**Record set:**
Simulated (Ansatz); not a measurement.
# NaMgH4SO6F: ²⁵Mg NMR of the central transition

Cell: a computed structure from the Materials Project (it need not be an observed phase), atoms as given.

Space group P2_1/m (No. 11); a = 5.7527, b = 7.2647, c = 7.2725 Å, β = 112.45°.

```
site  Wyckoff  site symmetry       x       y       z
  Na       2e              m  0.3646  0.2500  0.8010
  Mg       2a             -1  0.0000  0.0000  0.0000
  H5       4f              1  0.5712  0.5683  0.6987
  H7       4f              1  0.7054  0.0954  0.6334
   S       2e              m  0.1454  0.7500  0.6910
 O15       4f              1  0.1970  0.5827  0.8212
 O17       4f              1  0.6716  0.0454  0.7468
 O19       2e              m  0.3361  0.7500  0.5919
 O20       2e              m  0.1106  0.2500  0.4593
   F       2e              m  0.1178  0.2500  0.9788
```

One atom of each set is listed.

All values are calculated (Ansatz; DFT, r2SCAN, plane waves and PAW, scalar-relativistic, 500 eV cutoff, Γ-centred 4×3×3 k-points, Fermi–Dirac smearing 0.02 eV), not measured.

**Requirement:** Each line of the data is to be output exactly, with none skipped.

**Answer space:**
Simulated (Ansatz); not a measurement.
# NaMgH4SO6F: ²⁵Mg NMR of the central transition

Cell: a computed structure from the Materials Project (it need not be an observed phase), atoms as given.

Space group P2_1/m (No. 11); a = 5.7527, b = 7.2647, c = 7.2725 Å, β = 112.45°.

```
site  Wyckoff  site symmetry       x       y       z
  Na       2e              m  0.3646  0.2500  0.8010
  Mg       2a             -1  0.0000  0.0000  0.0000
  H5       4f              1  0.5712  0.5683  0.6987
  H7       4f              1  0.7054  0.0954  0.6334
   S       2e              m  0.1454  0.7500  0.6910
 O15       4f              1  0.1970  0.5827  0.8212
 O17       4f              1  0.6716  0.0454  0.7468
 O19       2e              m  0.3361  0.7500  0.5919
 O20       2e              m  0.1106  0.2500  0.4593
   F       2e              m  0.1178  0.2500  0.9788
```

One atom of each set is listed.

All values are calculated (Ansatz; DFT, r2SCAN, plane waves and PAW, scalar-relativistic, 500 eV cutoff, Γ-centred 4×3×3 k-points, Fermi–Dirac smearing 0.02 eV), not measured.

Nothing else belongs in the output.